═════ RECORD SET ═════

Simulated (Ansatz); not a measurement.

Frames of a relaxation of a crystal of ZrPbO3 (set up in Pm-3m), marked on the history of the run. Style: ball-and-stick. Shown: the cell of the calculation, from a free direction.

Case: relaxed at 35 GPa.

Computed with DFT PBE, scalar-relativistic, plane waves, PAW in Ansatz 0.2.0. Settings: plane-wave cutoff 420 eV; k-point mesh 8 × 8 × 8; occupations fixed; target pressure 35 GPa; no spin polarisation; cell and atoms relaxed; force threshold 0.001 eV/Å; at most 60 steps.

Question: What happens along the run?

═════

» ASSIGNED TASK: Could you restate word for word the lines above, from the one that contains "Case: relaxed at 35 GPa." through the one that contains "Computed with DFT", and no others?

» ANSWER AREA:
Case: relaxed at 35 GPa.

Computed with DFT PBE, scalar-relativistic, plane waves, PAW in Ansatz 0.2.0. Settings: plane-wave cutoff 420 eV; k-point mesh 8 × 8 × 8; occupations fixed; target pressure 35 GPa; no spin polarisation; cell and atoms relaxed; force threshold 0.001 eV/Å; at most 60 steps.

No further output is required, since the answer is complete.